--- SOURCE INFORMATION Enclosed Below ---

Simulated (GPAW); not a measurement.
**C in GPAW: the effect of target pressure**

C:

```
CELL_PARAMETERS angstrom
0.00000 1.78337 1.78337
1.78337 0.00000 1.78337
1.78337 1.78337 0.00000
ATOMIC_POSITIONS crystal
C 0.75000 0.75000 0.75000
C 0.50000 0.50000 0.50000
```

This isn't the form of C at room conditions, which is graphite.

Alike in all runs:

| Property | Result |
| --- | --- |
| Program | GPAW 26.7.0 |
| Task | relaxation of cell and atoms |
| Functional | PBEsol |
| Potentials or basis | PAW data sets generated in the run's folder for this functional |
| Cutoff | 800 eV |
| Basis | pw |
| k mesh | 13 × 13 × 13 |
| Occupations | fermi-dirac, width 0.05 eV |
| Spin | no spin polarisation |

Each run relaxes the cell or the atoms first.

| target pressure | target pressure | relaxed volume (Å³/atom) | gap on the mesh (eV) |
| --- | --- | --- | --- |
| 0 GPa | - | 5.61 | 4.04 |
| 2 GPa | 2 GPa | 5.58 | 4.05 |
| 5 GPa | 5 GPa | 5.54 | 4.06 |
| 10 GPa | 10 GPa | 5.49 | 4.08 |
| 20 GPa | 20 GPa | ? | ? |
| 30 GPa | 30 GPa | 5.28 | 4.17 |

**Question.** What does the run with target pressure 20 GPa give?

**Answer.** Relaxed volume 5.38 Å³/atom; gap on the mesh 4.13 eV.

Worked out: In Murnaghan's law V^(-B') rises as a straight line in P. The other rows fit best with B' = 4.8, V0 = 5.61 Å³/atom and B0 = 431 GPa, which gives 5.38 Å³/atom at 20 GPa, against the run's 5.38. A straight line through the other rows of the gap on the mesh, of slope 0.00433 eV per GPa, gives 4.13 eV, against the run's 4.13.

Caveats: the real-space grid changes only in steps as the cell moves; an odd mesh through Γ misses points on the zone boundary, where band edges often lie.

--- End of Enclosed SOURCE INFORMATION ---

Take the entries above and return only the lines from the one with "Functional | PBEsol |" to the one with "20 GPa give?", both included, unchanged.

EXERCISE RESULT =>
| Functional | PBEsol |
| Potentials or basis | PAW data sets generated in the run's folder for this functional |
| Cutoff | 800 eV |
| Basis | pw |
| k mesh | 13 × 13 × 13 |
| Occupations | fermi-dirac, width 0.05 eV |
| Spin | no spin polarisation |

Each run relaxes the cell or the atoms first.

| target pressure | target pressure | relaxed volume (Å³/atom) | gap on the mesh (eV) |
| --- | --- | --- | --- |
| 0 GPa | - | 5.61 | 4.04 |
| 2 GPa | 2 GPa | 5.58 | 4.05 |
| 5 GPa | 5 GPa | 5.54 | 4.06 |
| 10 GPa | 10 GPa | 5.49 | 4.08 |
| 20 GPa | 20 GPa | ? | ? |
| 30 GPa | 30 GPa | 5.28 | 4.17 |

**Question.** What does the run with target pressure 20 GPa give?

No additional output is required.